- **Requirement**: What you give back should be exactly the opening lines of the data, ending with the line that contains "Method: PBE with" and including it.

- **Records supplied**:
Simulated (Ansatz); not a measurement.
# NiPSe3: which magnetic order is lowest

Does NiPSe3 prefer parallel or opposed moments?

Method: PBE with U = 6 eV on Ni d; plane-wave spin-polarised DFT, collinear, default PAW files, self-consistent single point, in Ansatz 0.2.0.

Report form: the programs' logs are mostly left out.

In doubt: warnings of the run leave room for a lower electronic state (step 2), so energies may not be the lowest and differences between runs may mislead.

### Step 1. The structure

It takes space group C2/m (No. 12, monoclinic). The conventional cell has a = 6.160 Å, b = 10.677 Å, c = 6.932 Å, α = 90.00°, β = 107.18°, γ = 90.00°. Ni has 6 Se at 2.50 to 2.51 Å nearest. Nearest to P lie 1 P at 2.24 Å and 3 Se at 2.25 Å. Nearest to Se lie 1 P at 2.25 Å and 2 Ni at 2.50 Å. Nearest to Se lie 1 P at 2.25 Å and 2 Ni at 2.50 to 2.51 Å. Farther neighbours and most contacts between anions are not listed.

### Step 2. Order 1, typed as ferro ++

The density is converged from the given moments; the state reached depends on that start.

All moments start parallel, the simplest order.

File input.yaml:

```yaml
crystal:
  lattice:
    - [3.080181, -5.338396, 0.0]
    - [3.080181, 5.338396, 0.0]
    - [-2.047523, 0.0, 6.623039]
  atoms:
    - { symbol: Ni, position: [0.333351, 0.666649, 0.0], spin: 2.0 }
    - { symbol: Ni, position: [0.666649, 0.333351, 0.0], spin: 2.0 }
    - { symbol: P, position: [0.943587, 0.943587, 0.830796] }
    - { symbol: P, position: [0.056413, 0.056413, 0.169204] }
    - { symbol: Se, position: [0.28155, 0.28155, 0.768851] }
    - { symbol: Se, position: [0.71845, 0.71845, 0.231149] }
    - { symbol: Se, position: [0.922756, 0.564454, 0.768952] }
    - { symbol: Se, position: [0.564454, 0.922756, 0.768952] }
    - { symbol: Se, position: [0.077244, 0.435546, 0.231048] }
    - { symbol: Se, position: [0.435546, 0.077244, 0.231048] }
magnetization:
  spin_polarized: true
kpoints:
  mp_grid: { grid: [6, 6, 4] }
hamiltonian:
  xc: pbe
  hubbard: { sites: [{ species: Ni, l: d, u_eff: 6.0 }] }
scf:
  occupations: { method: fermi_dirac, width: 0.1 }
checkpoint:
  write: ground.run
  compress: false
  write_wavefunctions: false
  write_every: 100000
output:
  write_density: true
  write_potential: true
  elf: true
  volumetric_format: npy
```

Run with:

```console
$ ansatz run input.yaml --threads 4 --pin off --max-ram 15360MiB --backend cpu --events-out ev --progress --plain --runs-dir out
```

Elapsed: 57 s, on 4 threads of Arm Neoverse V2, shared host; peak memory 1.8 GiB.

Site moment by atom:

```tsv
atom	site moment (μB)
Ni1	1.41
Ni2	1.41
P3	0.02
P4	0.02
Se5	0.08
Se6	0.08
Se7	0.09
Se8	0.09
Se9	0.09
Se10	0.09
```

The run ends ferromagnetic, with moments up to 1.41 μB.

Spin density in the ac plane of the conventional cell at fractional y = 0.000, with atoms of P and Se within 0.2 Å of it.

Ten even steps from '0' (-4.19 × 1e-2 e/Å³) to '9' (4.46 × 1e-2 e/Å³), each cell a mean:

- **Written response**:
Simulated (Ansatz); not a measurement.
# NiPSe3: which magnetic order is lowest

Does NiPSe3 prefer parallel or opposed moments?

Method: PBE with U = 6 eV on Ni d; plane-wave spin-polarised DFT, collinear, default PAW files, self-consistent single point, in Ansatz 0.2.0.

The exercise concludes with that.